**EXERCISE**
Only the lines from the start of the material through the line containing "Predict the final energy." are to be extracted, exactly as they appear.

**DATA FOR REVIEW**
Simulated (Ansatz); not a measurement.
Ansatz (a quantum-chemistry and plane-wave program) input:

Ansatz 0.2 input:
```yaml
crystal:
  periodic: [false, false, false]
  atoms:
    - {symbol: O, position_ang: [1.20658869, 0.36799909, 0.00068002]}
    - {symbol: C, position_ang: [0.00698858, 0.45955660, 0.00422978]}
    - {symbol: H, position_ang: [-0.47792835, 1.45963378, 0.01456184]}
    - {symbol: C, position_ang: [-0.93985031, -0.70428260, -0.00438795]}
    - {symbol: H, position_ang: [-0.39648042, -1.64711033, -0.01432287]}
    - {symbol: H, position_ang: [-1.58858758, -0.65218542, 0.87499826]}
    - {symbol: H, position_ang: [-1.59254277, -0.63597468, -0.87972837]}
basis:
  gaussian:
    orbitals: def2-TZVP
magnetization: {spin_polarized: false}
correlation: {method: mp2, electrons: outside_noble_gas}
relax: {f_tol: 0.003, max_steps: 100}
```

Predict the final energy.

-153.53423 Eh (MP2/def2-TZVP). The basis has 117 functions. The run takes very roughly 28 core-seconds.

**TASK RESPONSE**
Simulated (Ansatz); not a measurement.
Ansatz (a quantum-chemistry and plane-wave program) input:

Ansatz 0.2 input:
```yaml
crystal:
  periodic: [false, false, false]
  atoms:
    - {symbol: O, position_ang: [1.20658869, 0.36799909, 0.00068002]}
    - {symbol: C, position_ang: [0.00698858, 0.45955660, 0.00422978]}
    - {symbol: H, position_ang: [-0.47792835, 1.45963378, 0.01456184]}
    - {symbol: C, position_ang: [-0.93985031, -0.70428260, -0.00438795]}
    - {symbol: H, position_ang: [-0.39648042, -1.64711033, -0.01432287]}
    - {symbol: H, position_ang: [-1.58858758, -0.65218542, 0.87499826]}
    - {symbol: H, position_ang: [-1.59254277, -0.63597468, -0.87972837]}
basis:
  gaussian:
    orbitals: def2-TZVP
magnetization: {spin_polarized: false}
correlation: {method: mp2, electrons: outside_noble_gas}
relax: {f_tol: 0.003, max_steps: 100}
```

Predict the final energy.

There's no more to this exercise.